Required action => The listing below contains a span that opens with the line containing "Alike in both" and closes with the line containing "1.80 | -0.098 |". Return that span exactly.

════════════════

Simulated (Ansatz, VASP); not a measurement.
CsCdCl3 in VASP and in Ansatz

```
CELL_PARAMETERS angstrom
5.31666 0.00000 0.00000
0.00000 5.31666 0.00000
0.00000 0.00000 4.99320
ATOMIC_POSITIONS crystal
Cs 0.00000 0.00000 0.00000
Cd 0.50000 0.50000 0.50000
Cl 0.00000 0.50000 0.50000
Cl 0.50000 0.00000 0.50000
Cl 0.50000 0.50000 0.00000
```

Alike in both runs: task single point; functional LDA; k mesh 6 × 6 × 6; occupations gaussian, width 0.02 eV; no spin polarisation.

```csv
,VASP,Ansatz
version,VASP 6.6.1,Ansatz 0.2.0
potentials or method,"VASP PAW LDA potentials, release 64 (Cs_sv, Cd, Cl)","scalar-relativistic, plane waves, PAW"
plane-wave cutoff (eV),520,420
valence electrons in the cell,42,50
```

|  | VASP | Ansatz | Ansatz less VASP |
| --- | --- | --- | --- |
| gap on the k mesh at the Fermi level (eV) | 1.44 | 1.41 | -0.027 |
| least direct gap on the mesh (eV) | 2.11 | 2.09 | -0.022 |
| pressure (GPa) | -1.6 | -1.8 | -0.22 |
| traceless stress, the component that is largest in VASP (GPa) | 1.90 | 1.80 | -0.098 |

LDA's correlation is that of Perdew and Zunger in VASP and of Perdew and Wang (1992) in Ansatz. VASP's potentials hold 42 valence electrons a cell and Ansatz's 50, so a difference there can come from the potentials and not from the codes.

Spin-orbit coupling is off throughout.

════════════════

Task response =>
Alike in both runs: task single point; functional LDA; k mesh 6 × 6 × 6; occupations gaussian, width 0.02 eV; no spin polarisation.

```csv
,VASP,Ansatz
version,VASP 6.6.1,Ansatz 0.2.0
potentials or method,"VASP PAW LDA potentials, release 64 (Cs_sv, Cd, Cl)","scalar-relativistic, plane waves, PAW"
plane-wave cutoff (eV),520,420
valence electrons in the cell,42,50
```

|  | VASP | Ansatz | Ansatz less VASP |
| --- | --- | --- | --- |
| gap on the k mesh at the Fermi level (eV) | 1.44 | 1.41 | -0.027 |
| least direct gap on the mesh (eV) | 2.11 | 2.09 | -0.022 |
| pressure (GPa) | -1.6 | -1.8 | -0.22 |
| traceless stress, the component that is largest in VASP (GPa) | 1.90 | 1.80 | -0.098 |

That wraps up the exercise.